● **DATA SUPPLIED**
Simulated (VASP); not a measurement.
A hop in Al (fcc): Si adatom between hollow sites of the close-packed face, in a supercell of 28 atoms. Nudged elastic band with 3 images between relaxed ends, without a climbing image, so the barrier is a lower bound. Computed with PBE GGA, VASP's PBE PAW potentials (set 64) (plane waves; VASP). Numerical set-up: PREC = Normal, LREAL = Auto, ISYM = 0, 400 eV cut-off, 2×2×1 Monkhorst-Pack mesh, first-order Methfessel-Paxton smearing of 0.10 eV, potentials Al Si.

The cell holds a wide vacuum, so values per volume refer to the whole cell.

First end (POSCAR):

● **ACTION ITEM**
Could you repeat every record word for word?

● **WORKED SOLUTION**
Simulated (VASP); not a measurement.
A hop in Al (fcc): Si adatom between hollow sites of the close-packed face, in a supercell of 28 atoms. Nudged elastic band with 3 images between relaxed ends, without a climbing image, so the barrier is a lower bound. Computed with PBE GGA, VASP's PBE PAW potentials (set 64) (plane waves; VASP). Numerical set-up: PREC = Normal, LREAL = Auto, ISYM = 0, 400 eV cut-off, 2×2×1 Monkhorst-Pack mesh, first-order Methfessel-Paxton smearing of 0.10 eV, potentials Al Si.

The cell holds a wide vacuum, so values per volume refer to the whole cell.

First end (POSCAR):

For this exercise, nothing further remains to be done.